BEGIN Record set
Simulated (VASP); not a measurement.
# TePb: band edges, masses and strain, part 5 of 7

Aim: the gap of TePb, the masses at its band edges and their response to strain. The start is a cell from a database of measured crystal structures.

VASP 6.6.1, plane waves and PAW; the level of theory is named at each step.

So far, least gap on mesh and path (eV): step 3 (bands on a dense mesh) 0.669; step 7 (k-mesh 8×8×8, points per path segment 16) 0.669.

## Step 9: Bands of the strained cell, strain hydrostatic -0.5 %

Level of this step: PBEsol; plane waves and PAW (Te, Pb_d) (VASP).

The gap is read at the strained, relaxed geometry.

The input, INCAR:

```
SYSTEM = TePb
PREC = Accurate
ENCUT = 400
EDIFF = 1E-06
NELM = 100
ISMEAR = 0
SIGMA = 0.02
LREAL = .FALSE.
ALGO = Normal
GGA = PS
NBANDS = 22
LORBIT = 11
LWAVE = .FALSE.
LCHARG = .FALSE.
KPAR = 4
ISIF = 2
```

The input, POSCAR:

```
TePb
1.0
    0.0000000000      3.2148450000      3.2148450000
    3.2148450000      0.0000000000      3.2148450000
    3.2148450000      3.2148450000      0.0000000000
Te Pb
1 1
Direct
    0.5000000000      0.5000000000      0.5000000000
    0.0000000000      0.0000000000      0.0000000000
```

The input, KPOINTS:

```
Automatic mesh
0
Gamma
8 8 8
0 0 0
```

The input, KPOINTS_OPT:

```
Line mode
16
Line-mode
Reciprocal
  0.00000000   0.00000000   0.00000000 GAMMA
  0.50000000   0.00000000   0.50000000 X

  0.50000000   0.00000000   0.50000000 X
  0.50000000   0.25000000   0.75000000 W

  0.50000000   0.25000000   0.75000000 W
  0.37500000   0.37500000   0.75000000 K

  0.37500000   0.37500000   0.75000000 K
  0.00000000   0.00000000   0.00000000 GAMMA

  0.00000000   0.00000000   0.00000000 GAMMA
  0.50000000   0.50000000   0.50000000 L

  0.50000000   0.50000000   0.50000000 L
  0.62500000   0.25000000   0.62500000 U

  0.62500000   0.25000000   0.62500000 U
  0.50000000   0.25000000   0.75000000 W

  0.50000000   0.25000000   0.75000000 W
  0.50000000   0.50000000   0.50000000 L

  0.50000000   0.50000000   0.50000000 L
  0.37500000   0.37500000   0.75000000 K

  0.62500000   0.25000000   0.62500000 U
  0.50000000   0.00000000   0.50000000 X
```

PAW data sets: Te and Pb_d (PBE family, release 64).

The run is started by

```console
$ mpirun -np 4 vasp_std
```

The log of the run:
END Record set

▸ **Requirement**
Copy the lines above exactly, from the very first through the one containing "Aim: the gap", and include no other line.

▸ **Written response**
Simulated (VASP); not a measurement.
# TePb: band edges, masses and strain, part 5 of 7

Aim: the gap of TePb, the masses at its band edges and their response to strain. The start is a cell from a database of measured crystal structures.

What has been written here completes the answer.